Please print the whole listing below exactly as it stands.

┌──

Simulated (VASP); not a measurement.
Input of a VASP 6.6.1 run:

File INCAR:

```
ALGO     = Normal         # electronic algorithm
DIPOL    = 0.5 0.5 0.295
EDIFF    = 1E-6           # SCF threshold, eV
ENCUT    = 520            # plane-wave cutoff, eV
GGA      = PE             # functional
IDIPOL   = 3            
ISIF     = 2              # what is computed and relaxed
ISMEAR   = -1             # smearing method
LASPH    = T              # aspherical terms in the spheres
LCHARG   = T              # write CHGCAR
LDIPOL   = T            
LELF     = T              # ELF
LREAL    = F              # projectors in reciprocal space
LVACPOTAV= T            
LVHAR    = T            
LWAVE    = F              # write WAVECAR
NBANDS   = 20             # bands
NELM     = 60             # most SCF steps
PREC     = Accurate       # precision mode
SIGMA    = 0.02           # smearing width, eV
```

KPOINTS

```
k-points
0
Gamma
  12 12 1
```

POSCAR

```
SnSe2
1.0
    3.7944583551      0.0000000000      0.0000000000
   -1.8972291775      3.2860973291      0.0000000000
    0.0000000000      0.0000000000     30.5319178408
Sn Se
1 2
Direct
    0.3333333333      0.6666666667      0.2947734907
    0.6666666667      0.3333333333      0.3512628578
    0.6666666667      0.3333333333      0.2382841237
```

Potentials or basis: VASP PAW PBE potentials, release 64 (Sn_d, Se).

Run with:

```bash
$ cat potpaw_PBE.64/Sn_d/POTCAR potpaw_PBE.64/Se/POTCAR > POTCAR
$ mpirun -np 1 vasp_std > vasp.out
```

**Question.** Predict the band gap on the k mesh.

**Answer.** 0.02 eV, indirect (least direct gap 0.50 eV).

└──

Task output
Simulated (VASP); not a measurement.
Input of a VASP 6.6.1 run:

File INCAR:

```
ALGO     = Normal         # electronic algorithm
DIPOL    = 0.5 0.5 0.295
EDIFF    = 1E-6           # SCF threshold, eV
ENCUT    = 520            # plane-wave cutoff, eV
GGA      = PE             # functional
IDIPOL   = 3            
ISIF     = 2              # what is computed and relaxed
ISMEAR   = -1             # smearing method
LASPH    = T              # aspherical terms in the spheres
LCHARG   = T              # write CHGCAR
LDIPOL   = T            
LELF     = T              # ELF
LREAL    = F              # projectors in reciprocal space
LVACPOTAV= T            
LVHAR    = T            
LWAVE    = F              # write WAVECAR
NBANDS   = 20             # bands
NELM     = 60             # most SCF steps
PREC     = Accurate       # precision mode
SIGMA    = 0.02           # smearing width, eV
```

KPOINTS

```
k-points
0
Gamma
  12 12 1
```

POSCAR

```
SnSe2
1.0
    3.7944583551      0.0000000000      0.0000000000
   -1.8972291775      3.2860973291      0.0000000000
    0.0000000000      0.0000000000     30.5319178408
Sn Se
1 2
Direct
    0.3333333333      0.6666666667      0.2947734907
    0.6666666667      0.3333333333      0.3512628578
    0.6666666667      0.3333333333      0.2382841237
```

Potentials or basis: VASP PAW PBE potentials, release 64 (Sn_d, Se).

Run with:

```bash
$ cat potpaw_PBE.64/Sn_d/POTCAR potpaw_PBE.64/Se/POTCAR > POTCAR
$ mpirun -np 1 vasp_std > vasp.out
```

**Question.** Predict the band gap on the k mesh.

**Answer.** 0.02 eV, indirect (least direct gap 0.50 eV).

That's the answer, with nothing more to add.